--- DATA SUPPLIED Enclosed Below ---
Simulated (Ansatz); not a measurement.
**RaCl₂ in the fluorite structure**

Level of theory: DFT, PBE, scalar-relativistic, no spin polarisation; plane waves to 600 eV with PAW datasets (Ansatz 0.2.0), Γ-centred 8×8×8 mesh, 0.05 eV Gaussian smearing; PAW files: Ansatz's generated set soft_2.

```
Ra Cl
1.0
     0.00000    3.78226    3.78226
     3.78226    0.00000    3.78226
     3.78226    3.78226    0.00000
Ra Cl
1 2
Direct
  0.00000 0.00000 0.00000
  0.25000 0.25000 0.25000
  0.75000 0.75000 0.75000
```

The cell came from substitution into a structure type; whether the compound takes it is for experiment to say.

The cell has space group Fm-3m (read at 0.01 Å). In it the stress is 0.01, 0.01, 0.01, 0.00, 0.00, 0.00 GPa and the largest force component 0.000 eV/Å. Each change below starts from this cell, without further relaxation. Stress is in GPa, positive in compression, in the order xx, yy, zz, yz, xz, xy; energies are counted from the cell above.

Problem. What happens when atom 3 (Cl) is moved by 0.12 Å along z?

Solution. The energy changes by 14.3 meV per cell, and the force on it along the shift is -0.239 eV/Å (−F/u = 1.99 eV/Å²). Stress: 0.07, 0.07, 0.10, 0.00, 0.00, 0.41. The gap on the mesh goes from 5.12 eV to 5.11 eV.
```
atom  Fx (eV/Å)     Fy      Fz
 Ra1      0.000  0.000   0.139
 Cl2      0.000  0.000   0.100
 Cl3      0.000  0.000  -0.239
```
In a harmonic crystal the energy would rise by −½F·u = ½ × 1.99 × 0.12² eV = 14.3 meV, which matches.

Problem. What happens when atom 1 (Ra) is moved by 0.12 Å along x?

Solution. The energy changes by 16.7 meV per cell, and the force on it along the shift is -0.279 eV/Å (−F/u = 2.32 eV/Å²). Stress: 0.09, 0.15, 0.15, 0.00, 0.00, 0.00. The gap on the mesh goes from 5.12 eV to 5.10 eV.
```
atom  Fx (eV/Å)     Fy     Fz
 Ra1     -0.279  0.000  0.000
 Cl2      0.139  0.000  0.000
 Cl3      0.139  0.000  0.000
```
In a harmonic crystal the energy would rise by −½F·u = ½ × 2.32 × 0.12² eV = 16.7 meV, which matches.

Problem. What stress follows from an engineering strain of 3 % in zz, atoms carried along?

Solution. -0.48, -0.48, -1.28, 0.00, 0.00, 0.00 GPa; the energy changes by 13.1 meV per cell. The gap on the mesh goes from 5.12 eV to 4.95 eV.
--- End of Enclosed DATA SUPPLIED ---

WORK ITEM: After locating the line that contains "14.3 meV, which matches.", please copy exactly every line from the start of the records through it, and nothing else.

WRITTEN ANSWER:
Simulated (Ansatz); not a measurement.
**RaCl₂ in the fluorite structure**

Level of theory: DFT, PBE, scalar-relativistic, no spin polarisation; plane waves to 600 eV with PAW datasets (Ansatz 0.2.0), Γ-centred 8×8×8 mesh, 0.05 eV Gaussian smearing; PAW files: Ansatz's generated set soft_2.

```
Ra Cl
1.0
     0.00000    3.78226    3.78226
     3.78226    0.00000    3.78226
     3.78226    3.78226    0.00000
Ra Cl
1 2
Direct
  0.00000 0.00000 0.00000
  0.25000 0.25000 0.25000
  0.75000 0.75000 0.75000
```

The cell came from substitution into a structure type; whether the compound takes it is for experiment to say.

The cell has space group Fm-3m (read at 0.01 Å). In it the stress is 0.01, 0.01, 0.01, 0.00, 0.00, 0.00 GPa and the largest force component 0.000 eV/Å. Each change below starts from this cell, without further relaxation. Stress is in GPa, positive in compression, in the order xx, yy, zz, yz, xz, xy; energies are counted from the cell above.

Problem. What happens when atom 3 (Cl) is moved by 0.12 Å along z?

Solution. The energy changes by 14.3 meV per cell, and the force on it along the shift is -0.239 eV/Å (−F/u = 1.99 eV/Å²). Stress: 0.07, 0.07, 0.10, 0.00, 0.00, 0.41. The gap on the mesh goes from 5.12 eV to 5.11 eV.
```
atom  Fx (eV/Å)     Fy      Fz
 Ra1      0.000  0.000   0.139
 Cl2      0.000  0.000   0.100
 Cl3      0.000  0.000  -0.239
```
In a harmonic crystal the energy would rise by −½F·u = ½ × 1.99 × 0.12² eV = 14.3 meV, which matches.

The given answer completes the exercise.